* **TASK ITEM**
Could you give the whole listing again, exactly as it reads?

* **MATERIAL SUPPLIED**
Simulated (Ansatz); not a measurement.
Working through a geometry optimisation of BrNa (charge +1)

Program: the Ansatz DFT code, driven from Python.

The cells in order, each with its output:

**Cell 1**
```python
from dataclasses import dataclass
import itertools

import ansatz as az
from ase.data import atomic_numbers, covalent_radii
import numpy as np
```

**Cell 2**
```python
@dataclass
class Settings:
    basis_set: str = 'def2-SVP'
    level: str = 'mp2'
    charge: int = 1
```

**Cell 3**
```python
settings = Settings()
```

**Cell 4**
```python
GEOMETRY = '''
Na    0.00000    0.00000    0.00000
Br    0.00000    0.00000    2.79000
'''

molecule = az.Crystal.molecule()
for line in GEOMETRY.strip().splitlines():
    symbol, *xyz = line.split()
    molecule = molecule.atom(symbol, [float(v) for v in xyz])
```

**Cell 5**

* **WRITTEN SOLUTION**
Simulated (Ansatz); not a measurement.
Working through a geometry optimisation of BrNa (charge +1)

Program: the Ansatz DFT code, driven from Python.

The cells in order, each with its output:

**Cell 1**
```python
from dataclasses import dataclass
import itertools

import ansatz as az
from ase.data import atomic_numbers, covalent_radii
import numpy as np
```

**Cell 2**
```python
@dataclass
class Settings:
    basis_set: str = 'def2-SVP'
    level: str = 'mp2'
    charge: int = 1
```

**Cell 3**
```python
settings = Settings()
```

**Cell 4**
```python
GEOMETRY = '''
Na    0.00000    0.00000    0.00000
Br    0.00000    0.00000    2.79000
'''

molecule = az.Crystal.molecule()
for line in GEOMETRY.strip().splitlines():
    symbol, *xyz = line.split()
    molecule = molecule.atom(symbol, [float(v) for v in xyz])
```

**Cell 5**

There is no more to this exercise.